Work order -
Reproduce, exactly, the lines of the material below from the line containing "The database entry" through the line containing "## Step 7: Check of the interpolation", with both end lines included and nothing else.

Data listing -
___

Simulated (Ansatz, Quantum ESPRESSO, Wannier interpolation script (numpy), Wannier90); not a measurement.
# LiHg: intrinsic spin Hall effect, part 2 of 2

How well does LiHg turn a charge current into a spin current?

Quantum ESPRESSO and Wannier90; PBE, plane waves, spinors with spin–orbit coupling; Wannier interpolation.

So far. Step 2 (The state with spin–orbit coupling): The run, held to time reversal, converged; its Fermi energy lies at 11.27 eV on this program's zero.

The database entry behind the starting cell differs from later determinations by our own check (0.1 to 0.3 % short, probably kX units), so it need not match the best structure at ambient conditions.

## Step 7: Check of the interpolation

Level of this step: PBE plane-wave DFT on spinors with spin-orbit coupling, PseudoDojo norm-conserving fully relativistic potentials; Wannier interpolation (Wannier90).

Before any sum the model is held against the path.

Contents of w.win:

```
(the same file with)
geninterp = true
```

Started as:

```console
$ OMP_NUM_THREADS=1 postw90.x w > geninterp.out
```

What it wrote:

___

Task response -
The database entry behind the starting cell differs from later determinations by our own check (0.1 to 0.3 % short, probably kX units), so it need not match the best structure at ambient conditions.

## Step 7: Check of the interpolation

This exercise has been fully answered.